- [WORK INSTRUCTION] In full and without change, return each entry.

- [MATERIAL SUPPLIED]
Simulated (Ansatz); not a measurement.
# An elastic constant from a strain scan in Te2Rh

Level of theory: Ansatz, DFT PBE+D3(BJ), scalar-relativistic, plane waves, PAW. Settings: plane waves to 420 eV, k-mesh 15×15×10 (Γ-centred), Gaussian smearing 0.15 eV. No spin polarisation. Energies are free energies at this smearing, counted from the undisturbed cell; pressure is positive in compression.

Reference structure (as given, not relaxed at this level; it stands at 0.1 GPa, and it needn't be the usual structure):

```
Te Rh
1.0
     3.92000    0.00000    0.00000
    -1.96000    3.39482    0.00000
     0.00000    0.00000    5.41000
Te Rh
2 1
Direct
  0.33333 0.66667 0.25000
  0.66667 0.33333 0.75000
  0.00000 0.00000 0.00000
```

- [EXERCISE OUTPUT]
Simulated (Ansatz); not a measurement.
# An elastic constant from a strain scan in Te2Rh

Level of theory: Ansatz, DFT PBE+D3(BJ), scalar-relativistic, plane waves, PAW. Settings: plane waves to 420 eV, k-mesh 15×15×10 (Γ-centred), Gaussian smearing 0.15 eV. No spin polarisation. Energies are free energies at this smearing, counted from the undisturbed cell; pressure is positive in compression.

Reference structure (as given, not relaxed at this level; it stands at 0.1 GPa, and it needn't be the usual structure):

```
Te Rh
1.0
     3.92000    0.00000    0.00000
    -1.96000    3.39482    0.00000
     0.00000    0.00000    5.41000
Te Rh
2 1
Direct
  0.33333 0.66667 0.25000
  0.66667 0.33333 0.75000
  0.00000 0.00000 0.00000
```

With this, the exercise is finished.